═══

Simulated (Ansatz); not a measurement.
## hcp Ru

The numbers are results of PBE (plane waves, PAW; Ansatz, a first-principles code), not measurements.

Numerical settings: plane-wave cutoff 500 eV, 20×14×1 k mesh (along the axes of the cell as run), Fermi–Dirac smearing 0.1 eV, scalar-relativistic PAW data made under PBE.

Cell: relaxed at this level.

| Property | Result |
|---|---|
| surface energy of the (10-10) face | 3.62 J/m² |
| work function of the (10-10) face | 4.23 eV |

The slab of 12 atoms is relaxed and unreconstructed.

═══

**Required action:**
With the first line of the records as the start and the line holding "The numbers are" as the end, please copy exactly those lines and no others.

**Exercise result:**
Simulated (Ansatz); not a measurement.
## hcp Ru

The numbers are results of PBE (plane waves, PAW; Ansatz, a first-principles code), not measurements.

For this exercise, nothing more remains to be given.